• _Activity_
Transcribe each of the entries exactly.

• _Entries shown_
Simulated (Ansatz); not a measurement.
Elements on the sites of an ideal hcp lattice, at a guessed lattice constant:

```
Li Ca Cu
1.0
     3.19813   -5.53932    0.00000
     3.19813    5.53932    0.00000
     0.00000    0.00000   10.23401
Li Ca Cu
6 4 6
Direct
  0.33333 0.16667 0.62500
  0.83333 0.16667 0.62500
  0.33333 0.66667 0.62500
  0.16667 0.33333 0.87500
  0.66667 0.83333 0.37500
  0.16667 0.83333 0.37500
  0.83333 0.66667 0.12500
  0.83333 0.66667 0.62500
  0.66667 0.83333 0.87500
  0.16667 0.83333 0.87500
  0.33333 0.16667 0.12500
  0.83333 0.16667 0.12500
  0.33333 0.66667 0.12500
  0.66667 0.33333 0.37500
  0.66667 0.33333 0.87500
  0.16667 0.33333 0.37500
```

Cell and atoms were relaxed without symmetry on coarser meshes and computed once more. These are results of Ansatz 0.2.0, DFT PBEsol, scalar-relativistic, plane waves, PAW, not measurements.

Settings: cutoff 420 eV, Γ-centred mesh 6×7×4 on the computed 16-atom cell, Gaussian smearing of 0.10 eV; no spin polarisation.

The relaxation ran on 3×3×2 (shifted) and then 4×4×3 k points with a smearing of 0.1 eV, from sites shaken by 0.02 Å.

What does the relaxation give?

• _Exercise answer_
Simulated (Ansatz); not a measurement.
Elements on the sites of an ideal hcp lattice, at a guessed lattice constant:

```
Li Ca Cu
1.0
     3.19813   -5.53932    0.00000
     3.19813    5.53932    0.00000
     0.00000    0.00000   10.23401
Li Ca Cu
6 4 6
Direct
  0.33333 0.16667 0.62500
  0.83333 0.16667 0.62500
  0.33333 0.66667 0.62500
  0.16667 0.33333 0.87500
  0.66667 0.83333 0.37500
  0.16667 0.83333 0.37500
  0.83333 0.66667 0.12500
  0.83333 0.66667 0.62500
  0.66667 0.83333 0.87500
  0.16667 0.83333 0.87500
  0.33333 0.16667 0.12500
  0.83333 0.16667 0.12500
  0.33333 0.66667 0.12500
  0.66667 0.33333 0.37500
  0.66667 0.33333 0.87500
  0.16667 0.33333 0.37500
```

Cell and atoms were relaxed without symmetry on coarser meshes and computed once more. These are results of Ansatz 0.2.0, DFT PBEsol, scalar-relativistic, plane waves, PAW, not measurements.

Settings: cutoff 420 eV, Γ-centred mesh 6×7×4 on the computed 16-atom cell, Gaussian smearing of 0.10 eV; no spin polarisation.

The relaxation ran on 3×3×2 (shifted) and then 4×4×3 k points with a smearing of 0.1 eV, from sites shaken by 0.02 Å.

What does the relaxation give?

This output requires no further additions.